RECORDS PROVIDED:
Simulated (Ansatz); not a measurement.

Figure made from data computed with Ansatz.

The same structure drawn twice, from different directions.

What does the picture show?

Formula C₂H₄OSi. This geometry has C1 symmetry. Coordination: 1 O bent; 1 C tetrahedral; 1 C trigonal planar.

ACTIVITY: Exact copies of all the entries above are to be printed.

WORKED SOLUTION:
Simulated (Ansatz); not a measurement.

Figure made from data computed with Ansatz.

The same structure drawn twice, from different directions.

What does the picture show?

Formula C₂H₄OSi. This geometry has C1 symmetry. Coordination: 1 O bent; 1 C tetrahedral; 1 C trigonal planar.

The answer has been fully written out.